Below are records; quote them exactly from the first line through the line that contains "The structure in".

─── SOURCE MATERIAL

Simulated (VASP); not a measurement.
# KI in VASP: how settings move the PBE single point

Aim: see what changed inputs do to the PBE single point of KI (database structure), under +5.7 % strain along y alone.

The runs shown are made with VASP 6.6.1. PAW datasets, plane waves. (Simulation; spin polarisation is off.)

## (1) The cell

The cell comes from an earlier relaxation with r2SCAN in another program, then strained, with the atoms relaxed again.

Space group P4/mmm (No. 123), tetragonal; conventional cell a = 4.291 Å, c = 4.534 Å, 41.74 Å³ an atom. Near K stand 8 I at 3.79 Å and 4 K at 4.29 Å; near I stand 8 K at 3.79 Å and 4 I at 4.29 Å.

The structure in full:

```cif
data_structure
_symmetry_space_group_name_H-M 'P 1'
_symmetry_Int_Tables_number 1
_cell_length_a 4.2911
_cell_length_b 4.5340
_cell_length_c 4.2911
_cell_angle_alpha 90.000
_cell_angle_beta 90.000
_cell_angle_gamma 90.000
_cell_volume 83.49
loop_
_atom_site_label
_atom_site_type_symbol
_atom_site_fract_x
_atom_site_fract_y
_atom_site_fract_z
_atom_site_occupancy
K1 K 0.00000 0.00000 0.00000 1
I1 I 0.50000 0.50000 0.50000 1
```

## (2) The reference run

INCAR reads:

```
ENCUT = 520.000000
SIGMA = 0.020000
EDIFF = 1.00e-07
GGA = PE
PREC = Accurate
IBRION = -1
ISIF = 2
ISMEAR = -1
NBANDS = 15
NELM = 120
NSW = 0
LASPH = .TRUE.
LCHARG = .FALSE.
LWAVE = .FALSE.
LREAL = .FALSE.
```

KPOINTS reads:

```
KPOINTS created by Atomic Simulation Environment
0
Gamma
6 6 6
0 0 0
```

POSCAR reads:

──────

§ **WRITTEN SOLUTION**:
Simulated (VASP); not a measurement.
# KI in VASP: how settings move the PBE single point

Aim: see what changed inputs do to the PBE single point of KI (database structure), under +5.7 % strain along y alone.

The runs shown are made with VASP 6.6.1. PAW datasets, plane waves. (Simulation; spin polarisation is off.)

## (1) The cell

The cell comes from an earlier relaxation with r2SCAN in another program, then strained, with the atoms relaxed again.

Space group P4/mmm (No. 123), tetragonal; conventional cell a = 4.291 Å, c = 4.534 Å, 41.74 Å³ an atom. Near K stand 8 I at 3.79 Å and 4 K at 4.29 Å; near I stand 8 K at 3.79 Å and 4 I at 4.29 Å.

The structure in full:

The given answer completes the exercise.